---------- GIVEN ENTRIES ----------

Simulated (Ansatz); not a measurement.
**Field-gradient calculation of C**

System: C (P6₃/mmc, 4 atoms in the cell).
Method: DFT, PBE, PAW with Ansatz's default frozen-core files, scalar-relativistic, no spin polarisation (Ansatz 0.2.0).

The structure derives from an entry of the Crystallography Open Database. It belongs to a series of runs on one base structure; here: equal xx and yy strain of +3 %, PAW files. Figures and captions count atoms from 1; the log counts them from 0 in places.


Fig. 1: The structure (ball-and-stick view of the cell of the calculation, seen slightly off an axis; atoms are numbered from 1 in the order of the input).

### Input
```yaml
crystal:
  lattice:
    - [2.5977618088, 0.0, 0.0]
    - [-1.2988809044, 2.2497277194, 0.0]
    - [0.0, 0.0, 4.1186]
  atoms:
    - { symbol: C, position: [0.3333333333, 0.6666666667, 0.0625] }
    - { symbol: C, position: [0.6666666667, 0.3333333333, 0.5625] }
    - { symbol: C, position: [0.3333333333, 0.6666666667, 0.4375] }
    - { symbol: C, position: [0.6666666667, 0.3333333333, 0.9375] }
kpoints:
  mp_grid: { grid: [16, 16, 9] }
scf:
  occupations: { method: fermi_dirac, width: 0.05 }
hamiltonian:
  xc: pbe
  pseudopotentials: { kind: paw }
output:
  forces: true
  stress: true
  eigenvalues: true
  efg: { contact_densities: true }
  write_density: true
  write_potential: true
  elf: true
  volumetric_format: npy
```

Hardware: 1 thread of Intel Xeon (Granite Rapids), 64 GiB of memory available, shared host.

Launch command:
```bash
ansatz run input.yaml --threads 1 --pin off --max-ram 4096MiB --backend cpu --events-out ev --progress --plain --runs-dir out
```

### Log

----------

_ACTIVITY_. Your answer must be the lines above from the one containing "System: C (P6₃/mmc, 4 atoms in the cell)." to the one containing "The structure derives", both included, restated word for word.

_RESPONSE_.
System: C (P6₃/mmc, 4 atoms in the cell).
Method: DFT, PBE, PAW with Ansatz's default frozen-core files, scalar-relativistic, no spin polarisation (Ansatz 0.2.0).

The structure derives from an entry of the Crystallography Open Database. It belongs to a series of runs on one base structure; here: equal xx and yy strain of +3 %, PAW files. Figures and captions count atoms from 1; the log counts them from 0 in places.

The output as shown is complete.